## ACTION ITEM
Set down word for word each line from the start of the listing through the line that contains "0.00 | 102.37 |", both included.

--------------------

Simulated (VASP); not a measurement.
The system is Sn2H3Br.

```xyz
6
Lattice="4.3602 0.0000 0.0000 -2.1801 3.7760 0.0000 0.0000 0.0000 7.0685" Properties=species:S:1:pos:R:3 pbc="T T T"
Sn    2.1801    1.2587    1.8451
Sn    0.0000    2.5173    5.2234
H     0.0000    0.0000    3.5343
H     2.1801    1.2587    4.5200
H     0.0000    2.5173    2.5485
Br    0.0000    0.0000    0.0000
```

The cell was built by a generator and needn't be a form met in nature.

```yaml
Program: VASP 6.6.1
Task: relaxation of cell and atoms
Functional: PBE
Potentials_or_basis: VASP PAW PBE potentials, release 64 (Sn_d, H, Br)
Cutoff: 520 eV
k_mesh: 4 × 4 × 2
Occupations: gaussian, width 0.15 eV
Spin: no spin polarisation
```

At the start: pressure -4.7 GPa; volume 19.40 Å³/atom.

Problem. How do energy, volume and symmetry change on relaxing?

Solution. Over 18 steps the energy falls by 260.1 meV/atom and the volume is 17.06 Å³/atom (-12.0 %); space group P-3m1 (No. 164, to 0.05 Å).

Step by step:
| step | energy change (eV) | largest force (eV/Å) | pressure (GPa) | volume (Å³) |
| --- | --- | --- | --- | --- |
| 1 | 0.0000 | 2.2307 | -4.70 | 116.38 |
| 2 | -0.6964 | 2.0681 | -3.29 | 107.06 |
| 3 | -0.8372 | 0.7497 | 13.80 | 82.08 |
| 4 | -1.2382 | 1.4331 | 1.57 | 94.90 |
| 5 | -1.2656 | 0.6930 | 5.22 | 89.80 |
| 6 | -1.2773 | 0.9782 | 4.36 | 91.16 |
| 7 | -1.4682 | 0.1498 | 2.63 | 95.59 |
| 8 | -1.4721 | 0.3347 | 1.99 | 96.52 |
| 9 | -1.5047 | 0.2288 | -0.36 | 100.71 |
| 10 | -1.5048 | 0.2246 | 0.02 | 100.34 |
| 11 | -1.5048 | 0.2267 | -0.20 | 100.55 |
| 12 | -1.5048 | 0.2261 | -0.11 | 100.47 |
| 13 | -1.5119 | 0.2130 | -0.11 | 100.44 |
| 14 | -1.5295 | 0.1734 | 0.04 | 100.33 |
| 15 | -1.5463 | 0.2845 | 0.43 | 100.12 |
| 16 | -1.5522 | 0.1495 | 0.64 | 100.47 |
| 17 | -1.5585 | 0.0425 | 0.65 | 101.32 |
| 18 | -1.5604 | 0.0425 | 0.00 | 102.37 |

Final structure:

--------------------

## TASK ANSWER
Simulated (VASP); not a measurement.
The system is Sn2H3Br.

```xyz
6
Lattice="4.3602 0.0000 0.0000 -2.1801 3.7760 0.0000 0.0000 0.0000 7.0685" Properties=species:S:1:pos:R:3 pbc="T T T"
Sn    2.1801    1.2587    1.8451
Sn    0.0000    2.5173    5.2234
H     0.0000    0.0000    3.5343
H     2.1801    1.2587    4.5200
H     0.0000    2.5173    2.5485
Br    0.0000    0.0000    0.0000
```

The cell was built by a generator and needn't be a form met in nature.

```yaml
Program: VASP 6.6.1
Task: relaxation of cell and atoms
Functional: PBE
Potentials_or_basis: VASP PAW PBE potentials, release 64 (Sn_d, H, Br)
Cutoff: 520 eV
k_mesh: 4 × 4 × 2
Occupations: gaussian, width 0.15 eV
Spin: no spin polarisation
```

At the start: pressure -4.7 GPa; volume 19.40 Å³/atom.

Problem. How do energy, volume and symmetry change on relaxing?

Solution. Over 18 steps the energy falls by 260.1 meV/atom and the volume is 17.06 Å³/atom (-12.0 %); space group P-3m1 (No. 164, to 0.05 Å).

Step by step:
| step | energy change (eV) | largest force (eV/Å) | pressure (GPa) | volume (Å³) |
| --- | --- | --- | --- | --- |
| 1 | 0.0000 | 2.2307 | -4.70 | 116.38 |
| 2 | -0.6964 | 2.0681 | -3.29 | 107.06 |
| 3 | -0.8372 | 0.7497 | 13.80 | 82.08 |
| 4 | -1.2382 | 1.4331 | 1.57 | 94.90 |
| 5 | -1.2656 | 0.6930 | 5.22 | 89.80 |
| 6 | -1.2773 | 0.9782 | 4.36 | 91.16 |
| 7 | -1.4682 | 0.1498 | 2.63 | 95.59 |
| 8 | -1.4721 | 0.3347 | 1.99 | 96.52 |
| 9 | -1.5047 | 0.2288 | -0.36 | 100.71 |
| 10 | -1.5048 | 0.2246 | 0.02 | 100.34 |
| 11 | -1.5048 | 0.2267 | -0.20 | 100.55 |
| 12 | -1.5048 | 0.2261 | -0.11 | 100.47 |
| 13 | -1.5119 | 0.2130 | -0.11 | 100.44 |
| 14 | -1.5295 | 0.1734 | 0.04 | 100.33 |
| 15 | -1.5463 | 0.2845 | 0.43 | 100.12 |
| 16 | -1.5522 | 0.1495 | 0.64 | 100.47 |
| 17 | -1.5585 | 0.0425 | 0.65 | 101.32 |
| 18 | -1.5604 | 0.0425 | 0.00 | 102.37 |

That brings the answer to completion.